Down to the last character, repeat the data that follows.

* * * * *

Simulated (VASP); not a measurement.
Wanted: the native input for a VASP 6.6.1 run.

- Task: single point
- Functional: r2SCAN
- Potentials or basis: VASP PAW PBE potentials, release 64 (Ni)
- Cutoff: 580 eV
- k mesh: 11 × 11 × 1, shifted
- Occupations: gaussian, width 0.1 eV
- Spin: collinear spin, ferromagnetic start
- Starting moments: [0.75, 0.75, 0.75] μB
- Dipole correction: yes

* * * * *

Response area
Simulated (VASP); not a measurement.
Wanted: the native input for a VASP 6.6.1 run.

- Task: single point
- Functional: r2SCAN
- Potentials or basis: VASP PAW PBE potentials, release 64 (Ni)
- Cutoff: 580 eV
- k mesh: 11 × 11 × 1, shifted
- Occupations: gaussian, width 0.1 eV
- Spin: collinear spin, ferromagnetic start
- Starting moments: [0.75, 0.75, 0.75] μB
- Dipole correction: yes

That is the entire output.